• _DATA SHOWN_
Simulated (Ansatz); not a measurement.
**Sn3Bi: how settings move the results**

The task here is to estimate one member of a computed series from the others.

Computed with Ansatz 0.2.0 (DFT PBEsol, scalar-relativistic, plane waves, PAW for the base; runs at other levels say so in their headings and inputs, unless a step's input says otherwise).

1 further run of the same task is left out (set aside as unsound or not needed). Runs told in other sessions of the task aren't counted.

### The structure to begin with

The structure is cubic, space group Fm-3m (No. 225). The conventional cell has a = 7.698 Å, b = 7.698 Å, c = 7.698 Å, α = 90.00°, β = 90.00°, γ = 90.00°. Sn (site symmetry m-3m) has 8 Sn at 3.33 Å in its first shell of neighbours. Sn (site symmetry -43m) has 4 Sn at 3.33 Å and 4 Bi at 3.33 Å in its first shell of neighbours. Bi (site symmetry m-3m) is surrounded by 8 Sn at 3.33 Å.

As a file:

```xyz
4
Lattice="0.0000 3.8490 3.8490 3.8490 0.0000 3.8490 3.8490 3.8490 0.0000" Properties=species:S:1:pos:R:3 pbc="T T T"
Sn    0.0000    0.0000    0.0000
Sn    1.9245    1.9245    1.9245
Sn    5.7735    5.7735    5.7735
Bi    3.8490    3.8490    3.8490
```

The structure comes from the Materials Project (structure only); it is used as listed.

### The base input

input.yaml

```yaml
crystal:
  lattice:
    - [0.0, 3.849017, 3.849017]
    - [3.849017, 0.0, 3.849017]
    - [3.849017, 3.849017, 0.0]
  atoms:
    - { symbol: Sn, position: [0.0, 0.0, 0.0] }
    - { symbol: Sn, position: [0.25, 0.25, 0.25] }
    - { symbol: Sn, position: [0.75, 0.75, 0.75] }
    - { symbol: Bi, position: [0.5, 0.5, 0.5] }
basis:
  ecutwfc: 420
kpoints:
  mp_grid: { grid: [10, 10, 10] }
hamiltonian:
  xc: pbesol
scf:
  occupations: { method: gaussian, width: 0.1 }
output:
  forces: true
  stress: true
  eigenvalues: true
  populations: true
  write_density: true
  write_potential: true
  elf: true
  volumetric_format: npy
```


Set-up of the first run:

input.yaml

• _ACTIVITY_
Everything from the first line of the entries above through the line with "### The structure to begin with" is to be reproduced exactly, and nothing else.

• _RESULT_
Simulated (Ansatz); not a measurement.
**Sn3Bi: how settings move the results**

The task here is to estimate one member of a computed series from the others.

Computed with Ansatz 0.2.0 (DFT PBEsol, scalar-relativistic, plane waves, PAW for the base; runs at other levels say so in their headings and inputs, unless a step's input says otherwise).

1 further run of the same task is left out (set aside as unsound or not needed). Runs told in other sessions of the task aren't counted.

### The structure to begin with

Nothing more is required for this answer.